Excerpted data:
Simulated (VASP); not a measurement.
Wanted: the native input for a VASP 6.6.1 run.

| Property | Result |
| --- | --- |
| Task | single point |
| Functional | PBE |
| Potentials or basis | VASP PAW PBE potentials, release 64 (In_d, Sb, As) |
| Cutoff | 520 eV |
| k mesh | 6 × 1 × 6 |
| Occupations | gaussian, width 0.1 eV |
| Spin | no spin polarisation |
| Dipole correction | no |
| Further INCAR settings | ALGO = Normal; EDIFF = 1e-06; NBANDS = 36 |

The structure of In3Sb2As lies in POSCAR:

Assigned task: Would you return all of the material exactly as written?

Reply:
Simulated (VASP); not a measurement.
Wanted: the native input for a VASP 6.6.1 run.

| Property | Result |
| --- | --- |
| Task | single point |
| Functional | PBE |
| Potentials or basis | VASP PAW PBE potentials, release 64 (In_d, Sb, As) |
| Cutoff | 520 eV |
| k mesh | 6 × 1 × 6 |
| Occupations | gaussian, width 0.1 eV |
| Spin | no spin polarisation |
| Dipole correction | no |
| Further INCAR settings | ALGO = Normal; EDIFF = 1e-06; NBANDS = 36 |

The structure of In3Sb2As lies in POSCAR:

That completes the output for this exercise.